▸ **Exercise**
The line containing "Cutoff | 600 eV |" marks the end: quote every line from the start of the records below through it, word for word.

*** Begin section ***
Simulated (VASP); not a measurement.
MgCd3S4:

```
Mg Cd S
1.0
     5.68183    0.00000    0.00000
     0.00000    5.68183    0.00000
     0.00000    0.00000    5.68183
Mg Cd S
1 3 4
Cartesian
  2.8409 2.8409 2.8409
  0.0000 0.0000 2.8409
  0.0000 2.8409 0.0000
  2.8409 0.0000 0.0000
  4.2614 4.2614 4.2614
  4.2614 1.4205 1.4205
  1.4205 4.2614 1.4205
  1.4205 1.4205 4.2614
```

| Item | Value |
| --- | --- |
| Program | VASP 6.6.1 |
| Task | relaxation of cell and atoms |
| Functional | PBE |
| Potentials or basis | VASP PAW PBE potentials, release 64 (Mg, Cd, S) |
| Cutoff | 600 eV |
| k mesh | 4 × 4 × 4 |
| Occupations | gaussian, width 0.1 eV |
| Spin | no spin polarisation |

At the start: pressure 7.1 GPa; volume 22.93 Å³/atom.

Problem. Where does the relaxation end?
*** End section ***

▸ **Written solution**
Simulated (VASP); not a measurement.
MgCd3S4:

```
Mg Cd S
1.0
     5.68183    0.00000    0.00000
     0.00000    5.68183    0.00000
     0.00000    0.00000    5.68183
Mg Cd S
1 3 4
Cartesian
  2.8409 2.8409 2.8409
  0.0000 0.0000 2.8409
  0.0000 2.8409 0.0000
  2.8409 0.0000 0.0000
  4.2614 4.2614 4.2614
  4.2614 1.4205 1.4205
  1.4205 4.2614 1.4205
  1.4205 1.4205 4.2614
```

| Item | Value |
| --- | --- |
| Program | VASP 6.6.1 |
| Task | relaxation of cell and atoms |
| Functional | PBE |
| Potentials or basis | VASP PAW PBE potentials, release 64 (Mg, Cd, S) |
| Cutoff | 600 eV |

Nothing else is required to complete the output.